_Assignment_. Once you find the line containing "So far, gap" in the data below, copy it and each following line exactly, up to and including the line containing "### Step 10.", and nothing else.

>>>
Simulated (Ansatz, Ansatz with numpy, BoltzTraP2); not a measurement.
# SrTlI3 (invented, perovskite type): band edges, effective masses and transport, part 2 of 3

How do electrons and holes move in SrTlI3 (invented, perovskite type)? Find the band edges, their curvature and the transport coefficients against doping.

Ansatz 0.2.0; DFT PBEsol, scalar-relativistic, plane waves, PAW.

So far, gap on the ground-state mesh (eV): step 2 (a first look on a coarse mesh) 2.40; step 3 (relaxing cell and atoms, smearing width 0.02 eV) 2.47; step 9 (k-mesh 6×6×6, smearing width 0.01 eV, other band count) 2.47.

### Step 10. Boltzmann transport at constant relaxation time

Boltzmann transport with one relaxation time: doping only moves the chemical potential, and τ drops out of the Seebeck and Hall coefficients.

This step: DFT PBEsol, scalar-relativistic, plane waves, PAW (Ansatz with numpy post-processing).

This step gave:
<<<

_Task output_.
So far, gap on the ground-state mesh (eV): step 2 (a first look on a coarse mesh) 2.40; step 3 (relaxing cell and atoms, smearing width 0.02 eV) 2.47; step 9 (k-mesh 6×6×6, smearing width 0.01 eV, other band count) 2.47.

### Step 10. Boltzmann transport at constant relaxation time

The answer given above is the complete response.